## Work order
Repeat every entry in full. Match each line exactly.

--

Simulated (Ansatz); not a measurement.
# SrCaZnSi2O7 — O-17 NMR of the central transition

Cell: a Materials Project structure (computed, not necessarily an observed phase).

--

## Written reply
Simulated (Ansatz); not a measurement.
# SrCaZnSi2O7 — O-17 NMR of the central transition

Cell: a Materials Project structure (computed, not necessarily an observed phase).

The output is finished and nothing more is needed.